========================================================================
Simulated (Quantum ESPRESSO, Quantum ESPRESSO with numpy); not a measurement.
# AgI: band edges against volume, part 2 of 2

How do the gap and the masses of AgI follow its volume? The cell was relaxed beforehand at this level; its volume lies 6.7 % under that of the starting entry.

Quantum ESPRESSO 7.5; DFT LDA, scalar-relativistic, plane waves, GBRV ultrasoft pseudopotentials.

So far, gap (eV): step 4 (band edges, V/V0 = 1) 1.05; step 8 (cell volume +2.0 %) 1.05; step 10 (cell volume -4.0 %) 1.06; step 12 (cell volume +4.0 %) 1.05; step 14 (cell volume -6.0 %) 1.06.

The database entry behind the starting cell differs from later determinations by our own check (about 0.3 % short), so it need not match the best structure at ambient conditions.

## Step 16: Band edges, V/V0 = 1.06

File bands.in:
========================================================================

Return the records above verbatim, in their entirety.

TASK SOLUTION:
Simulated (Quantum ESPRESSO, Quantum ESPRESSO with numpy); not a measurement.
# AgI: band edges against volume, part 2 of 2

How do the gap and the masses of AgI follow its volume? The cell was relaxed beforehand at this level; its volume lies 6.7 % under that of the starting entry.

Quantum ESPRESSO 7.5; DFT LDA, scalar-relativistic, plane waves, GBRV ultrasoft pseudopotentials.

So far, gap (eV): step 4 (band edges, V/V0 = 1) 1.05; step 8 (cell volume +2.0 %) 1.05; step 10 (cell volume -4.0 %) 1.06; step 12 (cell volume +4.0 %) 1.05; step 14 (cell volume -6.0 %) 1.06.

The database entry behind the starting cell differs from later determinations by our own check (about 0.3 % short), so it need not match the best structure at ambient conditions.

## Step 16: Band edges, V/V0 = 1.06

File bands.in:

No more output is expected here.